_Excerpted data:_
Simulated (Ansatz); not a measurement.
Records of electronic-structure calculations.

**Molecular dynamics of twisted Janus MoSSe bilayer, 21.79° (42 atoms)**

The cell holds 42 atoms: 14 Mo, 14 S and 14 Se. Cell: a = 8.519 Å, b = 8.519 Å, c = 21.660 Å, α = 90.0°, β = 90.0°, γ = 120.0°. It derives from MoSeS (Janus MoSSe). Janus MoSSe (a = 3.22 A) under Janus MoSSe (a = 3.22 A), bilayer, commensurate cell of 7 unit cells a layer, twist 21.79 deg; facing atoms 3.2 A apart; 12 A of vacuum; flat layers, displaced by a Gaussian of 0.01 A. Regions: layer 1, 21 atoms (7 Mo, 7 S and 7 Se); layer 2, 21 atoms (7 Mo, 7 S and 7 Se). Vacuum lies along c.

_Brief:_ Could you write out exactly the lines above, starting at the first one and ending with the line that has "21.79° (42 atoms)**"?

_Reply:_
Simulated (Ansatz); not a measurement.
Records of electronic-structure calculations.

**Molecular dynamics of twisted Janus MoSSe bilayer, 21.79° (42 atoms)**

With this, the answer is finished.